=== SOURCE DATA ===

- - - - - - -

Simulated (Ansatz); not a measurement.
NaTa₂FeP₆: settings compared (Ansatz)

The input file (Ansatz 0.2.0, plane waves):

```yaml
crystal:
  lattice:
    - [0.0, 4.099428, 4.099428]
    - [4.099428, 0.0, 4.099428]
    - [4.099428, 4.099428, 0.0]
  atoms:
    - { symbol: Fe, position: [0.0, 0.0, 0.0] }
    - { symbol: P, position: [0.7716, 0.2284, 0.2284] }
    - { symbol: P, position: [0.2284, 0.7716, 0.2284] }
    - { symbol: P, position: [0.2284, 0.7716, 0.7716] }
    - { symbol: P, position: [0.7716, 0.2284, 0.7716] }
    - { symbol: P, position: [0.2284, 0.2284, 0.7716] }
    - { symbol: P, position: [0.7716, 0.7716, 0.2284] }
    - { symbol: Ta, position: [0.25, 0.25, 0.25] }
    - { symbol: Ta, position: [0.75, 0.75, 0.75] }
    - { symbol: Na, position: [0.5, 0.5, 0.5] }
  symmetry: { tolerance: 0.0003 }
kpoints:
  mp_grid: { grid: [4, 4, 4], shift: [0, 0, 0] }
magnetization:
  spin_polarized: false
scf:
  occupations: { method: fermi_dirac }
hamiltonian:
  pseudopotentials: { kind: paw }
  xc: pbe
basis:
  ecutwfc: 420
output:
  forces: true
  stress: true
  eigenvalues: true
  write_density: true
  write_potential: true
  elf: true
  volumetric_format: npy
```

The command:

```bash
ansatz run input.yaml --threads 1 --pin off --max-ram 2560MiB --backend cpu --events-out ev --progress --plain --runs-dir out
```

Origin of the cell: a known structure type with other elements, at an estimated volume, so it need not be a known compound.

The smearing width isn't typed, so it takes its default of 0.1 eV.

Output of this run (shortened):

- - - - - - -

All that is wanted is an exact copy of the lines above from the one with "Origin of the" through the one with "The smearing width", with both ends included.

Origin of the cell: a known structure type with other elements, at an estimated volume, so it need not be a known compound.

The smearing width isn't typed, so it takes its default of 0.1 eV.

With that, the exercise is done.